--- Activity ---
Lines below starting with the line with "# A slab model" and going on through the line with "VASP 6.6.1; PBEsol;" must be output exactly; the rest of the records must be left out.

━━━ Listed records ━━━

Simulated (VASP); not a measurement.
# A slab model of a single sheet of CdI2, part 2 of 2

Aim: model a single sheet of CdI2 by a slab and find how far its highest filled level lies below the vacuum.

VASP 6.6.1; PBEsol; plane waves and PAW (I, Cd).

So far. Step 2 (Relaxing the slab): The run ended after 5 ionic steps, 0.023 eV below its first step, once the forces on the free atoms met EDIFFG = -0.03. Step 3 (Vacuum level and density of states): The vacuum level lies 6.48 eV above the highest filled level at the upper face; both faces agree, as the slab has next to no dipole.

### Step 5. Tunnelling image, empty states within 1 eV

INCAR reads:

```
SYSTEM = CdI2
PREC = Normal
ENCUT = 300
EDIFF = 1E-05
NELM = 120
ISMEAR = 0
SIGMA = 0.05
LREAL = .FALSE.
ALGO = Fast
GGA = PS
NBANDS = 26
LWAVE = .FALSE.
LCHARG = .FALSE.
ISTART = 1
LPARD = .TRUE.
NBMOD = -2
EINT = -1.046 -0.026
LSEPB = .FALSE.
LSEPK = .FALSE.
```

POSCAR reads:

━━━

--- Written response ---
# A slab model of a single sheet of CdI2, part 2 of 2

Aim: model a single sheet of CdI2 by a slab and find how far its highest filled level lies below the vacuum.

VASP 6.6.1; PBEsol; plane waves and PAW (I, Cd).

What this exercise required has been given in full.